**Work request**
Of the entries below, restate word for word only the section that runs from the line with "The first line" to the line with "Hardware: 1 CPU thread, shared host.", counting both ends.

**Provided material**
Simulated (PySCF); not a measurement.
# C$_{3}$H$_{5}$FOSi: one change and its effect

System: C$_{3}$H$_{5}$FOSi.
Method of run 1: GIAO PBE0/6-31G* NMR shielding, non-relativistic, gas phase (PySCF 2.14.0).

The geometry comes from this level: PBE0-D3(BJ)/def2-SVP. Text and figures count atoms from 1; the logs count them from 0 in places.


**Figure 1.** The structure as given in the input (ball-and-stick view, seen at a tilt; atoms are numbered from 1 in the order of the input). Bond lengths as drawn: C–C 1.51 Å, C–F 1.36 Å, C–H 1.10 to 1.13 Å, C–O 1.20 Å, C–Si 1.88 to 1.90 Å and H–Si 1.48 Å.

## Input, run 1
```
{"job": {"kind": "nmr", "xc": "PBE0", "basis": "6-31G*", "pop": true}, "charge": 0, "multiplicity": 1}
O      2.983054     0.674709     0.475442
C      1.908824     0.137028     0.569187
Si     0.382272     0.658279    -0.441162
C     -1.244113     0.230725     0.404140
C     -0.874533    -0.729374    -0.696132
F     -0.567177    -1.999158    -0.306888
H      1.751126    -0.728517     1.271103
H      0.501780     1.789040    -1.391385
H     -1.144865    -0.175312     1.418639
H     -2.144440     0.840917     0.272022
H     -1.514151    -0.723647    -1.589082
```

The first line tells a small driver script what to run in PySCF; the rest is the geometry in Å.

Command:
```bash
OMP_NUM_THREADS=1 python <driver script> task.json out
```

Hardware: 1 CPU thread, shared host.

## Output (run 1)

**Exercise output**
The first line tells a small driver script what to run in PySCF; the rest is the geometry in Å.

Command:
```bash
OMP_NUM_THREADS=1 python <driver script> task.json out
```

Hardware: 1 CPU thread, shared host.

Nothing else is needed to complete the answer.